TASK ITEM - Produce an exact copy of the first line of the data below and each line after it, please, up to and including the one with "Q: What did".

DATA RECORDS -
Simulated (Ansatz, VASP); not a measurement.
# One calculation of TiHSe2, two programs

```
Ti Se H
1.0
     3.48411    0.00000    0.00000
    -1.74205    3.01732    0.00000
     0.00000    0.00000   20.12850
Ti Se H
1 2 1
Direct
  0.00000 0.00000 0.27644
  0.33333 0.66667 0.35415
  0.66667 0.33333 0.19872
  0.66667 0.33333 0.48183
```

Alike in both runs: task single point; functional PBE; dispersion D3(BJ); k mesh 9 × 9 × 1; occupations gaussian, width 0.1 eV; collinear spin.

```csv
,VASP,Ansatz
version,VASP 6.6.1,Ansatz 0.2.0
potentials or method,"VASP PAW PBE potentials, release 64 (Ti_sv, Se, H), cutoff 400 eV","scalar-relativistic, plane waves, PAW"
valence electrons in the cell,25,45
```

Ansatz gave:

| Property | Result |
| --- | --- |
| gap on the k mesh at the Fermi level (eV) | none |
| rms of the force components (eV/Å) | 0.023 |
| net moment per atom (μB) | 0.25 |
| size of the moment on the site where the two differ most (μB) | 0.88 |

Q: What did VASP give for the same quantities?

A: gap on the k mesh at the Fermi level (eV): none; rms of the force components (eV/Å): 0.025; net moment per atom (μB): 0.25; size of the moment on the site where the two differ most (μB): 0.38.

ANSWER BOX -
Simulated (Ansatz, VASP); not a measurement.
# One calculation of TiHSe2, two programs

```
Ti Se H
1.0
     3.48411    0.00000    0.00000
    -1.74205    3.01732    0.00000
     0.00000    0.00000   20.12850
Ti Se H
1 2 1
Direct
  0.00000 0.00000 0.27644
  0.33333 0.66667 0.35415
  0.66667 0.33333 0.19872
  0.66667 0.33333 0.48183
```

Alike in both runs: task single point; functional PBE; dispersion D3(BJ); k mesh 9 × 9 × 1; occupations gaussian, width 0.1 eV; collinear spin.

```csv
,VASP,Ansatz
version,VASP 6.6.1,Ansatz 0.2.0
potentials or method,"VASP PAW PBE potentials, release 64 (Ti_sv, Se, H), cutoff 400 eV","scalar-relativistic, plane waves, PAW"
valence electrons in the cell,25,45
```

Ansatz gave:

| Property | Result |
| --- | --- |
| gap on the k mesh at the Fermi level (eV) | none |
| rms of the force components (eV/Å) | 0.023 |
| net moment per atom (μB) | 0.25 |
| size of the moment on the site where the two differ most (μB) | 0.88 |

Q: What did VASP give for the same quantities?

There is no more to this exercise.